Required action: Reproduce the records exactly through the line with "The clean face is".

□ □ □ □

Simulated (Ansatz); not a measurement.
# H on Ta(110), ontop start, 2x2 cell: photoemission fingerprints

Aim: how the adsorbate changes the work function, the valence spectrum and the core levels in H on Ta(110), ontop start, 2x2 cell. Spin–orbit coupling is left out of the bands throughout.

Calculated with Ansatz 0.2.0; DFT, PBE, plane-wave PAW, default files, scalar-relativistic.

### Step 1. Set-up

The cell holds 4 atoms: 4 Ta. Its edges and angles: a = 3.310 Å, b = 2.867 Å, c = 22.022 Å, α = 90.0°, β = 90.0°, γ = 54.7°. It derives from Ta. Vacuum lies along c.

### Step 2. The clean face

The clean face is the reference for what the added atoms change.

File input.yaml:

□ □ □ □

Written reply:
Simulated (Ansatz); not a measurement.
# H on Ta(110), ontop start, 2x2 cell: photoemission fingerprints

Aim: how the adsorbate changes the work function, the valence spectrum and the core levels in H on Ta(110), ontop start, 2x2 cell. Spin–orbit coupling is left out of the bands throughout.

Calculated with Ansatz 0.2.0; DFT, PBE, plane-wave PAW, default files, scalar-relativistic.

### Step 1. Set-up

The cell holds 4 atoms: 4 Ta. Its edges and angles: a = 3.310 Å, b = 2.867 Å, c = 22.022 Å, α = 90.0°, β = 90.0°, γ = 54.7°. It derives from Ta. Vacuum lies along c.

### Step 2. The clean face

The clean face is the reference for what the added atoms change.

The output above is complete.